Data extracts Start Marker

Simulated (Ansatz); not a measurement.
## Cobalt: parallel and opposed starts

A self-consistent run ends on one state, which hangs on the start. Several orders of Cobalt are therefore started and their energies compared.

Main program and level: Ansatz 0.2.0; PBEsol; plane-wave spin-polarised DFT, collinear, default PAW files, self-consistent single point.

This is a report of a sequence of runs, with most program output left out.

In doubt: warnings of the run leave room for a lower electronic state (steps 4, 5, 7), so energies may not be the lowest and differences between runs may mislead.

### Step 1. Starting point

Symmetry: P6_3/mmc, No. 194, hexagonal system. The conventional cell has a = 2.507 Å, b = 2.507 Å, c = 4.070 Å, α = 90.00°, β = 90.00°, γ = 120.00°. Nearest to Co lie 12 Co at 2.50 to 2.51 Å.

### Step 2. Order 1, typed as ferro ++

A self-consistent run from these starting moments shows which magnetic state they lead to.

Data extracts End Marker

- Work task
All of the records need to be transcribed exactly.

- Answer space
Simulated (Ansatz); not a measurement.
## Cobalt: parallel and opposed starts

A self-consistent run ends on one state, which hangs on the start. Several orders of Cobalt are therefore started and their energies compared.

Main program and level: Ansatz 0.2.0; PBEsol; plane-wave spin-polarised DFT, collinear, default PAW files, self-consistent single point.

This is a report of a sequence of runs, with most program output left out.

In doubt: warnings of the run leave room for a lower electronic state (steps 4, 5, 7), so energies may not be the lowest and differences between runs may mislead.

### Step 1. Starting point

Symmetry: P6_3/mmc, No. 194, hexagonal system. The conventional cell has a = 2.507 Å, b = 2.507 Å, c = 4.070 Å, α = 90.00°, β = 90.00°, γ = 120.00°. Nearest to Co lie 12 Co at 2.50 to 2.51 Å.

### Step 2. Order 1, typed as ferro ++

A self-consistent run from these starting moments shows which magnetic state they lead to.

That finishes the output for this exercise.